§ **Record extracts**:

★ ★ ★ ★

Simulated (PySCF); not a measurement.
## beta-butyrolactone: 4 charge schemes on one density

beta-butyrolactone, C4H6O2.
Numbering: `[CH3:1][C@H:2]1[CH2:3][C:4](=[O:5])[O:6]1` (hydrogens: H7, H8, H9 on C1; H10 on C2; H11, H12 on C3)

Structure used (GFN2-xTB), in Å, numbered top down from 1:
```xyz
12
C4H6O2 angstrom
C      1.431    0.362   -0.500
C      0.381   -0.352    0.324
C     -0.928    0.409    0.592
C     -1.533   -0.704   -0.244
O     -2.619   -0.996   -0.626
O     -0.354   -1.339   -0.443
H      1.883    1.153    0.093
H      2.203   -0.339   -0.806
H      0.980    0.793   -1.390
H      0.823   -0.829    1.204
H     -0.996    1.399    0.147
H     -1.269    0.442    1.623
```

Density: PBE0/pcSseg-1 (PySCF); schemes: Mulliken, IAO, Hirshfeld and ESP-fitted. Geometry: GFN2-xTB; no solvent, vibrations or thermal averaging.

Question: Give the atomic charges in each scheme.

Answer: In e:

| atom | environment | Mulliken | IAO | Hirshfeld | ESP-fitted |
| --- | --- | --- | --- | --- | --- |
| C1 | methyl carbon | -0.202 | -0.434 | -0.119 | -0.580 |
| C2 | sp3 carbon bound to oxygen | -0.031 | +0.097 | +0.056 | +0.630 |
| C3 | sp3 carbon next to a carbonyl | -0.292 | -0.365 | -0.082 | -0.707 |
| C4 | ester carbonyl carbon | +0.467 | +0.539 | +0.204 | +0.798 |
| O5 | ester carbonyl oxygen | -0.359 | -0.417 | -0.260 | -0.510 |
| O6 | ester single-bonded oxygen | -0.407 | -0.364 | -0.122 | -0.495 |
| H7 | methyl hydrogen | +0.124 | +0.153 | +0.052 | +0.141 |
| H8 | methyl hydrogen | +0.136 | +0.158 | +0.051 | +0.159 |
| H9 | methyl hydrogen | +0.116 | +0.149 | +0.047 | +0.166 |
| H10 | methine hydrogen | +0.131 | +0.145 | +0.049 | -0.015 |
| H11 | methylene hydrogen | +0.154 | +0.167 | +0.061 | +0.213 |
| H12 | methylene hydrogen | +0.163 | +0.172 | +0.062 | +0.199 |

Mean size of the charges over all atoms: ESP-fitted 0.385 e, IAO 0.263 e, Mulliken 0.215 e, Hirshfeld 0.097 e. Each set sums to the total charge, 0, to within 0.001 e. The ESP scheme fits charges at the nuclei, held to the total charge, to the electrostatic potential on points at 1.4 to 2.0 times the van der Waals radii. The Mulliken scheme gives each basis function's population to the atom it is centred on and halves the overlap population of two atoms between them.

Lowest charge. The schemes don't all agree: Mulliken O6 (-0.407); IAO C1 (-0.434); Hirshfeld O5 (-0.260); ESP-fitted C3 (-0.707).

★ ★ ★ ★

§ **Exercise**: Send back exactly the lines of the listing above starting at the one with "Question: Give the" and ending at the one with "-0.122 | -0.495 |", inclusive, and no others.

§ **Exercise output**:
Question: Give the atomic charges in each scheme.

Answer: In e:

| atom | environment | Mulliken | IAO | Hirshfeld | ESP-fitted |
| --- | --- | --- | --- | --- | --- |
| C1 | methyl carbon | -0.202 | -0.434 | -0.119 | -0.580 |
| C2 | sp3 carbon bound to oxygen | -0.031 | +0.097 | +0.056 | +0.630 |
| C3 | sp3 carbon next to a carbonyl | -0.292 | -0.365 | -0.082 | -0.707 |
| C4 | ester carbonyl carbon | +0.467 | +0.539 | +0.204 | +0.798 |
| O5 | ester carbonyl oxygen | -0.359 | -0.417 | -0.260 | -0.510 |
| O6 | ester single-bonded oxygen | -0.407 | -0.364 | -0.122 | -0.495 |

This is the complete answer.